*** Opening DATASET EXTRACT ***
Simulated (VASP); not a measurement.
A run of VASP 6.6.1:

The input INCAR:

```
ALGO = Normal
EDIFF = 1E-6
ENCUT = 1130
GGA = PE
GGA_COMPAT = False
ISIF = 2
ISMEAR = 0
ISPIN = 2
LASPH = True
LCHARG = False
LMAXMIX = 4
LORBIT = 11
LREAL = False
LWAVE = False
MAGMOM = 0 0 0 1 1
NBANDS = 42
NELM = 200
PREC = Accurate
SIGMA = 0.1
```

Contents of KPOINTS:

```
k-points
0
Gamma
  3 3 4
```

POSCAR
*** Closing DATASET EXTRACT ***

The whole listing above needs to be written out exactly.

TASK SOLUTION:
Simulated (VASP); not a measurement.
A run of VASP 6.6.1:

The input INCAR:

```
ALGO = Normal
EDIFF = 1E-6
ENCUT = 1130
GGA = PE
GGA_COMPAT = False
ISIF = 2
ISMEAR = 0
ISPIN = 2
LASPH = True
LCHARG = False
LMAXMIX = 4
LORBIT = 11
LREAL = False
LWAVE = False
MAGMOM = 0 0 0 1 1
NBANDS = 42
NELM = 200
PREC = Accurate
SIGMA = 0.1
```

Contents of KPOINTS:

```
k-points
0
Gamma
  3 3 4
```

POSCAR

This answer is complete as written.